(Work task)
Transcribe the listing in full. Keep every line exactly as it stands.

----- Data extract -----

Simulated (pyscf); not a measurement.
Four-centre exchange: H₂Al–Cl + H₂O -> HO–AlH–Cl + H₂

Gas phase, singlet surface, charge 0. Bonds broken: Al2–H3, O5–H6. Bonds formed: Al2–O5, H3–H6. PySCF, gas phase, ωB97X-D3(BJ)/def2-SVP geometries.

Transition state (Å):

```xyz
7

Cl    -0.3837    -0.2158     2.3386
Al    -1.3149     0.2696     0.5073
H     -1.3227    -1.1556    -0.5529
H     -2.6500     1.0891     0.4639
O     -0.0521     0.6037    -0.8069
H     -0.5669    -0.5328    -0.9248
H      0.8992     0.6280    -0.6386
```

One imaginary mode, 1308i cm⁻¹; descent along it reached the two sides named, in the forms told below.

-----

(Response area)
Simulated (pyscf); not a measurement.
Four-centre exchange: H₂Al–Cl + H₂O -> HO–AlH–Cl + H₂

Gas phase, singlet surface, charge 0. Bonds broken: Al2–H3, O5–H6. Bonds formed: Al2–O5, H3–H6. PySCF, gas phase, ωB97X-D3(BJ)/def2-SVP geometries.

Transition state (Å):

```xyz
7

Cl    -0.3837    -0.2158     2.3386
Al    -1.3149     0.2696     0.5073
H     -1.3227    -1.1556    -0.5529
H     -2.6500     1.0891     0.4639
O     -0.0521     0.6037    -0.8069
H     -0.5669    -0.5328    -0.9248
H      0.8992     0.6280    -0.6386
```

One imaginary mode, 1308i cm⁻¹; descent along it reached the two sides named, in the forms told below.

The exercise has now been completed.